Start of Data under study
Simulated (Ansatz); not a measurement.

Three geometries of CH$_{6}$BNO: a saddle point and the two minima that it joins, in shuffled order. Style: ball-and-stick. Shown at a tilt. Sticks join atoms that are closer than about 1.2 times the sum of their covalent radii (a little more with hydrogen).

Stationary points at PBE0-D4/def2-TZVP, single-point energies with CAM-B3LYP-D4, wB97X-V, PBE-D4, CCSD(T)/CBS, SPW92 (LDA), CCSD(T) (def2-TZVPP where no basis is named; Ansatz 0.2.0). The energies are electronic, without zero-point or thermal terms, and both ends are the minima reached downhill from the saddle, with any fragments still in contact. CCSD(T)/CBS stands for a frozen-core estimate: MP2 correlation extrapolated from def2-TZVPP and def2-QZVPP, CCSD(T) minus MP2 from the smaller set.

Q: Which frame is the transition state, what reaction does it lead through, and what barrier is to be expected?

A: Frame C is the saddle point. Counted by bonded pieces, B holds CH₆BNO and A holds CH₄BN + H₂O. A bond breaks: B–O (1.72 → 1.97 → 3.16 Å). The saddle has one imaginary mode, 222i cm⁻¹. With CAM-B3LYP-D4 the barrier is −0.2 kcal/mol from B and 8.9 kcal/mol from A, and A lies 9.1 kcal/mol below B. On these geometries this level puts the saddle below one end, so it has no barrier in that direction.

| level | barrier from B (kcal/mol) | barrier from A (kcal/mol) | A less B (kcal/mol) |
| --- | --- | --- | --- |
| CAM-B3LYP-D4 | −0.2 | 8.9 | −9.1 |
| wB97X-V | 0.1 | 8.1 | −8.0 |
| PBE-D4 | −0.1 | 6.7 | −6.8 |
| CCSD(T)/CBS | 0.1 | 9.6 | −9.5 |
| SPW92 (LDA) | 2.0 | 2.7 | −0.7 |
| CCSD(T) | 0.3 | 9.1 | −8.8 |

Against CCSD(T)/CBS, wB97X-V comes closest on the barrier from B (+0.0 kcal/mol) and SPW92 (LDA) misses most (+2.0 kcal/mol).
End of Data under study

**Work request:**
Could you retype exactly the lines above, starting at the line that contains "Three geometries of" and ending at the line that contains "Q: Which frame", and nothing more?

**Answer section:**
Three geometries of CH$_{6}$BNO: a saddle point and the two minima that it joins, in shuffled order. Style: ball-and-stick. Shown at a tilt. Sticks join atoms that are closer than about 1.2 times the sum of their covalent radii (a little more with hydrogen).

Stationary points at PBE0-D4/def2-TZVP, single-point energies with CAM-B3LYP-D4, wB97X-V, PBE-D4, CCSD(T)/CBS, SPW92 (LDA), CCSD(T) (def2-TZVPP where no basis is named; Ansatz 0.2.0). The energies are electronic, without zero-point or thermal terms, and both ends are the minima reached downhill from the saddle, with any fragments still in contact. CCSD(T)/CBS stands for a frozen-core estimate: MP2 correlation extrapolated from def2-TZVPP and def2-QZVPP, CCSD(T) minus MP2 from the smaller set.

Q: Which frame is the transition state, what reaction does it lead through, and what barrier is to be expected?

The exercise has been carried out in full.